BEGIN The data

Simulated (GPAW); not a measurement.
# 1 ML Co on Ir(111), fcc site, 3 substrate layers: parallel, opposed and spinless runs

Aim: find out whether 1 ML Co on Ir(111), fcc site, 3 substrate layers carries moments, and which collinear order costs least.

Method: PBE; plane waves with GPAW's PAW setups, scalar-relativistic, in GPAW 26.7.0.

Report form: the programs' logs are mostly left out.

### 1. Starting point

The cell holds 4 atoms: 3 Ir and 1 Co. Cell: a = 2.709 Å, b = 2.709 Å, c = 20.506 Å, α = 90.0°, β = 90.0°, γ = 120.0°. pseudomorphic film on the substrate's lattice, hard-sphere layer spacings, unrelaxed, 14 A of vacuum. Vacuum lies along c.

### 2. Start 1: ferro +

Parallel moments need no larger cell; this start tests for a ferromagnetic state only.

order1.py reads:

END The data

> _Exercise_: All entries are to be returned word for word.

> _Task answer_:
Simulated (GPAW); not a measurement.
# 1 ML Co on Ir(111), fcc site, 3 substrate layers: parallel, opposed and spinless runs

Aim: find out whether 1 ML Co on Ir(111), fcc site, 3 substrate layers carries moments, and which collinear order costs least.

Method: PBE; plane waves with GPAW's PAW setups, scalar-relativistic, in GPAW 26.7.0.

Report form: the programs' logs are mostly left out.

### 1. Starting point

The cell holds 4 atoms: 3 Ir and 1 Co. Cell: a = 2.709 Å, b = 2.709 Å, c = 20.506 Å, α = 90.0°, β = 90.0°, γ = 120.0°. pseudomorphic film on the substrate's lattice, hard-sphere layer spacings, unrelaxed, 14 A of vacuum. Vacuum lies along c.

### 2. Start 1: ferro +

Parallel moments need no larger cell; this start tests for a ferromagnetic state only.

order1.py reads:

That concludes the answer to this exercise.